- Opening Delimiter -

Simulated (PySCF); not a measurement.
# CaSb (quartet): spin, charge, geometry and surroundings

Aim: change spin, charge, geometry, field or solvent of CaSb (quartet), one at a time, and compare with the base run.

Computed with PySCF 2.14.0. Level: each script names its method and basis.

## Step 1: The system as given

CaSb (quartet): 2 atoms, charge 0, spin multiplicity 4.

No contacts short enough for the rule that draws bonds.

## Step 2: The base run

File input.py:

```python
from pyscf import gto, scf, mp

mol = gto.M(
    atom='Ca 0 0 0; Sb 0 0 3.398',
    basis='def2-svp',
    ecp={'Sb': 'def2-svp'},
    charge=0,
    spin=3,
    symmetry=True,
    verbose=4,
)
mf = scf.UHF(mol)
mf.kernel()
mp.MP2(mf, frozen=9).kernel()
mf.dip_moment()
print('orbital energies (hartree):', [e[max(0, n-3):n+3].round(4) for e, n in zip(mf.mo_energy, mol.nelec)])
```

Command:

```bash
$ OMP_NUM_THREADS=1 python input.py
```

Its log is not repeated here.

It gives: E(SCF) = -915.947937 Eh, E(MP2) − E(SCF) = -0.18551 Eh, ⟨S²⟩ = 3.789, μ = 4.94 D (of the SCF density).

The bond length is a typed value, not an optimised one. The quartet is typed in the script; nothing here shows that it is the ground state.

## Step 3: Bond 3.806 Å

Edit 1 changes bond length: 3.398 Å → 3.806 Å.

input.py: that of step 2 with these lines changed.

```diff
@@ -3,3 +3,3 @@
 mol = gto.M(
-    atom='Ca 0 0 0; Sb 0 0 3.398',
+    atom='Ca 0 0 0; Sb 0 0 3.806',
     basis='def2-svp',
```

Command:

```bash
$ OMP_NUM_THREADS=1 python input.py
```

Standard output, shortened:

- Closing Delimiter -

# [Work request]
Nothing beyond the line containing "Its log is not repeated here." is to be output; the lines above, from the first one onward to that line, are to be transcribed exactly.

# [Reply]
Simulated (PySCF); not a measurement.
# CaSb (quartet): spin, charge, geometry and surroundings

Aim: change spin, charge, geometry, field or solvent of CaSb (quartet), one at a time, and compare with the base run.

Computed with PySCF 2.14.0. Level: each script names its method and basis.

## Step 1: The system as given

CaSb (quartet): 2 atoms, charge 0, spin multiplicity 4.

No contacts short enough for the rule that draws bonds.

## Step 2: The base run

File input.py:

```python
from pyscf import gto, scf, mp

mol = gto.M(
    atom='Ca 0 0 0; Sb 0 0 3.398',
    basis='def2-svp',
    ecp={'Sb': 'def2-svp'},
    charge=0,
    spin=3,
    symmetry=True,
    verbose=4,
)
mf = scf.UHF(mol)
mf.kernel()
mp.MP2(mf, frozen=9).kernel()
mf.dip_moment()
print('orbital energies (hartree):', [e[max(0, n-3):n+3].round(4) for e, n in zip(mf.mo_energy, mol.nelec)])
```

Command:

```bash
$ OMP_NUM_THREADS=1 python input.py
```

Its log is not repeated here.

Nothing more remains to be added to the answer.